> _RECORDS SHOWN_
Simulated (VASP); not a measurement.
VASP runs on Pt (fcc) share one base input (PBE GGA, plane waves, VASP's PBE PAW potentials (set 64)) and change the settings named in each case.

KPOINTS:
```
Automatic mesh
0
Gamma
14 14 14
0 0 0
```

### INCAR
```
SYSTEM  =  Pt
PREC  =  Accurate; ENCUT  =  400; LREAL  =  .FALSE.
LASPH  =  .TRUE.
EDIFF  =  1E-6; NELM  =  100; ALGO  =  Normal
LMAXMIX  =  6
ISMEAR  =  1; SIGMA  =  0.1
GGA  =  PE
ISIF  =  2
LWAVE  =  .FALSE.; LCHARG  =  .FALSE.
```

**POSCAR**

> _ASSIGNED TASK_
Restate the material exactly, from its opening line to its closing one.

> _RESPONSE AREA_
Simulated (VASP); not a measurement.
VASP runs on Pt (fcc) share one base input (PBE GGA, plane waves, VASP's PBE PAW potentials (set 64)) and change the settings named in each case.

KPOINTS:
```
Automatic mesh
0
Gamma
14 14 14
0 0 0
```

### INCAR
```
SYSTEM  =  Pt
PREC  =  Accurate; ENCUT  =  400; LREAL  =  .FALSE.
LASPH  =  .TRUE.
EDIFF  =  1E-6; NELM  =  100; ALGO  =  Normal
LMAXMIX  =  6
ISMEAR  =  1; SIGMA  =  0.1
GGA  =  PE
ISIF  =  2
LWAVE  =  .FALSE.; LCHARG  =  .FALSE.
```

**POSCAR**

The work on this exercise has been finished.